Find the line with "Without spin–orbit coupling" and the line with "The Wannier set**" in the entries below; output exactly those two lines, every line between them, and no others.

--------------------------------

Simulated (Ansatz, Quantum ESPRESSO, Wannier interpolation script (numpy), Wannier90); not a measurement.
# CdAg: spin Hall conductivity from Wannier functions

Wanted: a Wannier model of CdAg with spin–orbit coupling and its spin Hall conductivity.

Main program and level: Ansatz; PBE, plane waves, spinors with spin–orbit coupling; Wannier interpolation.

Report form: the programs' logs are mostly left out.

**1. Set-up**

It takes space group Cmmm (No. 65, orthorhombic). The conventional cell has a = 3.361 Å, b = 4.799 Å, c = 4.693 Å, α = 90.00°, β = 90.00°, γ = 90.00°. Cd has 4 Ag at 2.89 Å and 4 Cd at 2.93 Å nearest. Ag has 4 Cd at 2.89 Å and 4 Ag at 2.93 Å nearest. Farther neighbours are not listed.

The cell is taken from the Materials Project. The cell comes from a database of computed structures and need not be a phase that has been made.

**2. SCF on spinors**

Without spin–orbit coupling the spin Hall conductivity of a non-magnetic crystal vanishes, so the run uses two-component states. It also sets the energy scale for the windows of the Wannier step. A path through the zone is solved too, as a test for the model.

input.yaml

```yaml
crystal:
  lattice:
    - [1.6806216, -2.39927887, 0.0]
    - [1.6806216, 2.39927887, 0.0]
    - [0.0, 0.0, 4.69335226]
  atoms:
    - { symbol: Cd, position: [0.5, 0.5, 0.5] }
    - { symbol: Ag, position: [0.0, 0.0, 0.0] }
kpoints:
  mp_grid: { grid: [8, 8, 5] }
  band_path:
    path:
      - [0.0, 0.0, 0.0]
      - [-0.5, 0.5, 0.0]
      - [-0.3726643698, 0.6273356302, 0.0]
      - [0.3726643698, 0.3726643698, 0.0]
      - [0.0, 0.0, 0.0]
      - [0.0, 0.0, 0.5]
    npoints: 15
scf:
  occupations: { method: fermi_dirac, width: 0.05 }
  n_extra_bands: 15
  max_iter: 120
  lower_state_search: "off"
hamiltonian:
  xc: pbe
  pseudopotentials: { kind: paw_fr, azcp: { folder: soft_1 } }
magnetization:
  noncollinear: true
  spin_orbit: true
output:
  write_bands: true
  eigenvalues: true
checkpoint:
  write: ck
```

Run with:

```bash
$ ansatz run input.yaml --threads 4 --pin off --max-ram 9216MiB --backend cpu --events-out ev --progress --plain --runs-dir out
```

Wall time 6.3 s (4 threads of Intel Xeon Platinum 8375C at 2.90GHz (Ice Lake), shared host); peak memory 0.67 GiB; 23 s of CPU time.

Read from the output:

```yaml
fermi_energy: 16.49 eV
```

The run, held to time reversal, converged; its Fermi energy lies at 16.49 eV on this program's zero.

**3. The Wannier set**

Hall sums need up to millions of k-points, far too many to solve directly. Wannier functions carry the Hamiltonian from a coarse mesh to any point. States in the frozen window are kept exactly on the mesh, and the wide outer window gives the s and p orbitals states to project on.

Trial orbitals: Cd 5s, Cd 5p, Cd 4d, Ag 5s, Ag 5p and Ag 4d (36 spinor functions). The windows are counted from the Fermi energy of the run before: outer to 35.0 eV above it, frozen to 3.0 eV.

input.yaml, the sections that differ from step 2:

--------------------------------

> _Task output_
Without spin–orbit coupling the spin Hall conductivity of a non-magnetic crystal vanishes, so the run uses two-component states. It also sets the energy scale for the windows of the Wannier step. A path through the zone is solved too, as a test for the model.

input.yaml

```yaml
crystal:
  lattice:
    - [1.6806216, -2.39927887, 0.0]
    - [1.6806216, 2.39927887, 0.0]
    - [0.0, 0.0, 4.69335226]
  atoms:
    - { symbol: Cd, position: [0.5, 0.5, 0.5] }
    - { symbol: Ag, position: [0.0, 0.0, 0.0] }
kpoints:
  mp_grid: { grid: [8, 8, 5] }
  band_path:
    path:
      - [0.0, 0.0, 0.0]
      - [-0.5, 0.5, 0.0]
      - [-0.3726643698, 0.6273356302, 0.0]
      - [0.3726643698, 0.3726643698, 0.0]
      - [0.0, 0.0, 0.0]
      - [0.0, 0.0, 0.5]
    npoints: 15
scf:
  occupations: { method: fermi_dirac, width: 0.05 }
  n_extra_bands: 15
  max_iter: 120
  lower_state_search: "off"
hamiltonian:
  xc: pbe
  pseudopotentials: { kind: paw_fr, azcp: { folder: soft_1 } }
magnetization:
  noncollinear: true
  spin_orbit: true
output:
  write_bands: true
  eigenvalues: true
checkpoint:
  write: ck
```

Run with:

```bash
$ ansatz run input.yaml --threads 4 --pin off --max-ram 9216MiB --backend cpu --events-out ev --progress --plain --runs-dir out
```

Wall time 6.3 s (4 threads of Intel Xeon Platinum 8375C at 2.90GHz (Ice Lake), shared host); peak memory 0.67 GiB; 23 s of CPU time.

Read from the output:

```yaml
fermi_energy: 16.49 eV
```

The run, held to time reversal, converged; its Fermi energy lies at 16.49 eV on this program's zero.

**3. The Wannier set**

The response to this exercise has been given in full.